### [ACTIVITY]
Line by line, output the entries below exactly as they appear.

### [EXERCISE DATA]
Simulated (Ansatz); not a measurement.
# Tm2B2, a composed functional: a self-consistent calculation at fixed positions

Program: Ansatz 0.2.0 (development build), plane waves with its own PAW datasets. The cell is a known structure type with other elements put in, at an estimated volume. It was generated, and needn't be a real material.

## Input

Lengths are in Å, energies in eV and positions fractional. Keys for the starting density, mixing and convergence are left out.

### [EXERCISE OUTPUT]
Simulated (Ansatz); not a measurement.
# Tm2B2, a composed functional: a self-consistent calculation at fixed positions

Program: Ansatz 0.2.0 (development build), plane waves with its own PAW datasets. The cell is a known structure type with other elements put in, at an estimated volume. It was generated, and needn't be a real material.

## Input

Lengths are in Å, energies in eV and positions fractional. Keys for the starting density, mixing and convergence are left out.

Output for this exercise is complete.